Work request:
Output only the lines below that start at the line containing "-0.08 | 112.61 |" and end at the line containing "0.17 | 112.26 |", with both ends kept.

Extracted material:
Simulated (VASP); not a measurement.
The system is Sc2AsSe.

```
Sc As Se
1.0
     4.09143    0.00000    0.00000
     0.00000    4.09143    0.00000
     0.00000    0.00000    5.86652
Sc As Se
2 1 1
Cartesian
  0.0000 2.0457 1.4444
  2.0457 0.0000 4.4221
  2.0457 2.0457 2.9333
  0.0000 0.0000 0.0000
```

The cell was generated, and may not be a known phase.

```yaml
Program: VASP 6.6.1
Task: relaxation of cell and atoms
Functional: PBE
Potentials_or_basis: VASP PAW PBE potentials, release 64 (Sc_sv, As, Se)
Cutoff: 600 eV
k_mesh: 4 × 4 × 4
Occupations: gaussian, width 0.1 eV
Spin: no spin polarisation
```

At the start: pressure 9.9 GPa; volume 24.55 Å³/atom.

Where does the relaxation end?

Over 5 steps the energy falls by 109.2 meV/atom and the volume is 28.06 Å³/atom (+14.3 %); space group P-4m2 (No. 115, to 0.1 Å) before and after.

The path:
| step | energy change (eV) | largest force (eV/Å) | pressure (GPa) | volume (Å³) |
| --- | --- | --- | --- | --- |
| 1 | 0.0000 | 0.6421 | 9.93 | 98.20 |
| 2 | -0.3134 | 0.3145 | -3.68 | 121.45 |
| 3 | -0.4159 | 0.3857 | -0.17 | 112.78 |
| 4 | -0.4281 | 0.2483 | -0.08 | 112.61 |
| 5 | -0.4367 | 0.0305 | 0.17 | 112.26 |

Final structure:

Written answer:
| 4 | -0.4281 | 0.2483 | -0.08 | 112.61 |
| 5 | -0.4367 | 0.0305 | 0.17 | 112.26 |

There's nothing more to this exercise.